Dataset content section start

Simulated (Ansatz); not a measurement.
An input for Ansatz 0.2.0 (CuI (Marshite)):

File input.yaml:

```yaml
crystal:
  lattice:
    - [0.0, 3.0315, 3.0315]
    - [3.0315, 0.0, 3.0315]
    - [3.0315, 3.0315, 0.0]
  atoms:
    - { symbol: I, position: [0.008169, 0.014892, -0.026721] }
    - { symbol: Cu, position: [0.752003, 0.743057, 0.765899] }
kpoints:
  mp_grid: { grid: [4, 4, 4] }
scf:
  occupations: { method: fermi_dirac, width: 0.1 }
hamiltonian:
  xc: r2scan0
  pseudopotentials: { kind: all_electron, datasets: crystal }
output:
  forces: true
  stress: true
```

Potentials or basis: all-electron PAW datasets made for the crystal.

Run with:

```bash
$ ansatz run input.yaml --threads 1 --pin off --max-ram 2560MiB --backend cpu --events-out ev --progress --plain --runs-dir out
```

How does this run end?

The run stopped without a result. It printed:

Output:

Dataset content section end

**Activity**
Which lines above run from the one containing "How does this run end?" down to the one containing "The run stopped"? Repeat exactly those, both ends included, and nothing else.

**Task answer**
How does this run end?

The run stopped without a result. It printed:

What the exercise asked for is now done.